__Brief__. Reproduce the whole listing below exactly.

__Data supplied__.
........

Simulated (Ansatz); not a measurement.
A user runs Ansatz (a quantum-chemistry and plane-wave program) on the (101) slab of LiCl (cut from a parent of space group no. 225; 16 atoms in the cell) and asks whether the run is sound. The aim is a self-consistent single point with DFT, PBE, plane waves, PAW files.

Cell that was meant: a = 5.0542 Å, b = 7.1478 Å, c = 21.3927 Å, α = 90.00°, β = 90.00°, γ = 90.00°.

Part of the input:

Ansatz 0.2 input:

........

__Exercise output__.
Simulated (Ansatz); not a measurement.
A user runs Ansatz (a quantum-chemistry and plane-wave program) on the (101) slab of LiCl (cut from a parent of space group no. 225; 16 atoms in the cell) and asks whether the run is sound. The aim is a self-consistent single point with DFT, PBE, plane waves, PAW files.

Cell that was meant: a = 5.0542 Å, b = 7.1478 Å, c = 21.3927 Å, α = 90.00°, β = 90.00°, γ = 90.00°.

Part of the input:

Ansatz 0.2 input:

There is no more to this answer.